Task item:
Copy exactly the lines of the records below, and only those lines, beginning with the line that contains "Question: At log total C(4) = -4.67, how" and ending with the line that contains "Answer: Cd+2 at pH 1 to 5.5;".

Given entries:
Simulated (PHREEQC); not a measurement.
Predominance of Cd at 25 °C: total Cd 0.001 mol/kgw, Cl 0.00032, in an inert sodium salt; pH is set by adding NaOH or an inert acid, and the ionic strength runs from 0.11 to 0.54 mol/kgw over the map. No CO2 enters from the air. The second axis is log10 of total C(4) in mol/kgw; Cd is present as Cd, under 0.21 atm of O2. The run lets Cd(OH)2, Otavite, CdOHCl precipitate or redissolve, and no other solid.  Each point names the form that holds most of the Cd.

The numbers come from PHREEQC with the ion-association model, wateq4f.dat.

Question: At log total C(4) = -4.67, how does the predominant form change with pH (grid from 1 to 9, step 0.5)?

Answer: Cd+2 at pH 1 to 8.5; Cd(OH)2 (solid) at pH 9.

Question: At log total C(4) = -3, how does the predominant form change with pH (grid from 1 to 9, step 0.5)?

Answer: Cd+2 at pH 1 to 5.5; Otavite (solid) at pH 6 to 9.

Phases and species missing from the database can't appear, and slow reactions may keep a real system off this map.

Solution:
Question: At log total C(4) = -4.67, how does the predominant form change with pH (grid from 1 to 9, step 0.5)?

Answer: Cd+2 at pH 1 to 8.5; Cd(OH)2 (solid) at pH 9.

Question: At log total C(4) = -3, how does the predominant form change with pH (grid from 1 to 9, step 0.5)?

Answer: Cd+2 at pH 1 to 5.5; Otavite (solid) at pH 6 to 9.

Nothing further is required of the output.